> **Data extract**
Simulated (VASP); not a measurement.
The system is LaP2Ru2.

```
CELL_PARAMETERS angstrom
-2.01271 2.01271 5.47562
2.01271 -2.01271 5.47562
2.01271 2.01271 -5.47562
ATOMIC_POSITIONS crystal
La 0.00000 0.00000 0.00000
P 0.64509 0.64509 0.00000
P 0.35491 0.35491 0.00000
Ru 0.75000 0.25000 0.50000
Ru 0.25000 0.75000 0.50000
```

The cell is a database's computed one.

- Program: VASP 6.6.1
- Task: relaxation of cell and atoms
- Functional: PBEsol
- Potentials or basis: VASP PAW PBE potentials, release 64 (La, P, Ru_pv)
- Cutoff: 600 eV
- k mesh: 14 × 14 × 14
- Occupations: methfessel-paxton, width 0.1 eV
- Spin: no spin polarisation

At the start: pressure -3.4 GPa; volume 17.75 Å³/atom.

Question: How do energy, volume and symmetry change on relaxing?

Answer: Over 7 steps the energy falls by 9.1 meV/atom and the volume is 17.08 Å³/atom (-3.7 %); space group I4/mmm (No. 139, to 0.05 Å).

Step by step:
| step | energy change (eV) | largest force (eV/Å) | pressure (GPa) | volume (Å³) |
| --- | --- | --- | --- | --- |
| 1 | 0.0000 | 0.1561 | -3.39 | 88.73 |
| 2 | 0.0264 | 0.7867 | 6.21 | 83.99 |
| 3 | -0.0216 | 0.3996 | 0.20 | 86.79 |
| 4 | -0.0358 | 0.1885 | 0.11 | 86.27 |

> **Requirement**
Having read the entries above, set each one down again exactly.

> **Written reply**
Simulated (VASP); not a measurement.
The system is LaP2Ru2.

```
CELL_PARAMETERS angstrom
-2.01271 2.01271 5.47562
2.01271 -2.01271 5.47562
2.01271 2.01271 -5.47562
ATOMIC_POSITIONS crystal
La 0.00000 0.00000 0.00000
P 0.64509 0.64509 0.00000
P 0.35491 0.35491 0.00000
Ru 0.75000 0.25000 0.50000
Ru 0.25000 0.75000 0.50000
```

The cell is a database's computed one.

- Program: VASP 6.6.1
- Task: relaxation of cell and atoms
- Functional: PBEsol
- Potentials or basis: VASP PAW PBE potentials, release 64 (La, P, Ru_pv)
- Cutoff: 600 eV
- k mesh: 14 × 14 × 14
- Occupations: methfessel-paxton, width 0.1 eV
- Spin: no spin polarisation

At the start: pressure -3.4 GPa; volume 17.75 Å³/atom.

Question: How do energy, volume and symmetry change on relaxing?

Answer: Over 7 steps the energy falls by 9.1 meV/atom and the volume is 17.08 Å³/atom (-3.7 %); space group I4/mmm (No. 139, to 0.05 Å).

Step by step:
| step | energy change (eV) | largest force (eV/Å) | pressure (GPa) | volume (Å³) |
| --- | --- | --- | --- | --- |
| 1 | 0.0000 | 0.1561 | -3.39 | 88.73 |
| 2 | 0.0264 | 0.7867 | 6.21 | 83.99 |
| 3 | -0.0216 | 0.3996 | 0.20 | 86.79 |
| 4 | -0.0358 | 0.1885 | 0.11 | 86.27 |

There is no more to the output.